ASSIGNMENT: Up to and including the line with "A self-consistent run", repeat every line of the listing exactly, beginning at the first.

↓

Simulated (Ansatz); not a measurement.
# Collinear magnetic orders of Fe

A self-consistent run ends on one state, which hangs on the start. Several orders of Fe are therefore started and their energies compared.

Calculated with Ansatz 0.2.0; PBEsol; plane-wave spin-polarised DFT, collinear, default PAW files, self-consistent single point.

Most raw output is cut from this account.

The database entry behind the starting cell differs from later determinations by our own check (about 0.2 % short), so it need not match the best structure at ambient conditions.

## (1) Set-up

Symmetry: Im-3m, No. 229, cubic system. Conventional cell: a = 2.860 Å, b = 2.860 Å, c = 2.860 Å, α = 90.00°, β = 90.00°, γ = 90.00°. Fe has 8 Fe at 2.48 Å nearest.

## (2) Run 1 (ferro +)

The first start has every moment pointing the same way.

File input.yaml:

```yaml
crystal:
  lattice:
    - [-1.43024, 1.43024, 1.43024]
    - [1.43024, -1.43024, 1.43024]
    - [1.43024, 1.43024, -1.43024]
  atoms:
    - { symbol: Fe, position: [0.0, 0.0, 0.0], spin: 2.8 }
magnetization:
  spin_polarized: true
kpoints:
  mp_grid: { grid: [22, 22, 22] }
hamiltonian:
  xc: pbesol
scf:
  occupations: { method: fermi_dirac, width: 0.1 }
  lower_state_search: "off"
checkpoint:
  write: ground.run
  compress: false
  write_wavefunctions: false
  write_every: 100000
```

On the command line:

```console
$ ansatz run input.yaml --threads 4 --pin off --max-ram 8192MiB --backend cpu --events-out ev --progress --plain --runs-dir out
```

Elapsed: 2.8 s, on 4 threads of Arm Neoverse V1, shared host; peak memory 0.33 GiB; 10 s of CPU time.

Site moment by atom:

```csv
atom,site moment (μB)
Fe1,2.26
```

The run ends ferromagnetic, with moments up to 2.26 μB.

↑

TASK OUTPUT:
Simulated (Ansatz); not a measurement.
# Collinear magnetic orders of Fe

A self-consistent run ends on one state, which hangs on the start. Several orders of Fe are therefore started and their energies compared.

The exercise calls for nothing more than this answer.